» **Work task**: Within the entries below, the lines from the one with "Energy and stress" through the one with "Space group Fm-3m" are to be set down exactly, both ends kept.

____ Records provided

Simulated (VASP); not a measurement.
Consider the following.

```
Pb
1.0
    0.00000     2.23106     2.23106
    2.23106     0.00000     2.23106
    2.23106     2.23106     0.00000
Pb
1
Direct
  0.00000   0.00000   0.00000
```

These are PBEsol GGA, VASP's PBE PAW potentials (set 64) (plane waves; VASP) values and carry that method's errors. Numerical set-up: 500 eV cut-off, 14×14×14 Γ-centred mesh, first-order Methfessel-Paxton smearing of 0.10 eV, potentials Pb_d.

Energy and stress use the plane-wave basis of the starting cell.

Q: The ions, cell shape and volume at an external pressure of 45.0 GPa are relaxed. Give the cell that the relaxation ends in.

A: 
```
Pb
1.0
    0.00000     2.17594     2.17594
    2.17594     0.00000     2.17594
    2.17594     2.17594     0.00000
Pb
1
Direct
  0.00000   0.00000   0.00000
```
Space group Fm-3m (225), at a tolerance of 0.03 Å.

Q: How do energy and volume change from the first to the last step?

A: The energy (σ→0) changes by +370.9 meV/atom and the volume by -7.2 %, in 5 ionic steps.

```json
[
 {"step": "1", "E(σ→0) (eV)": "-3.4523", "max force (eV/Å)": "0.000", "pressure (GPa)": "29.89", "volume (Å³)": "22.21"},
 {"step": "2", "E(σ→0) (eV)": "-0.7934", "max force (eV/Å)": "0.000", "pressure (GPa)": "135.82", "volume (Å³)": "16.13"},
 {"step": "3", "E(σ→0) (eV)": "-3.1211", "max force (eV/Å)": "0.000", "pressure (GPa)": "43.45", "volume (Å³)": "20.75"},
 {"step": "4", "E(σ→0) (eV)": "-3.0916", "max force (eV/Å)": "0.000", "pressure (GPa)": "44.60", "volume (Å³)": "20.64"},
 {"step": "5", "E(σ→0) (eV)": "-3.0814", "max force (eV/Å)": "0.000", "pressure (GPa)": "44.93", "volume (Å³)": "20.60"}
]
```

________

» **Exercise response**:
Energy and stress use the plane-wave basis of the starting cell.

Q: The ions, cell shape and volume at an external pressure of 45.0 GPa are relaxed. Give the cell that the relaxation ends in.

A: 
```
Pb
1.0
    0.00000     2.17594     2.17594
    2.17594     0.00000     2.17594
    2.17594     2.17594     0.00000
Pb
1
Direct
  0.00000   0.00000   0.00000
```
Space group Fm-3m (225), at a tolerance of 0.03 Å.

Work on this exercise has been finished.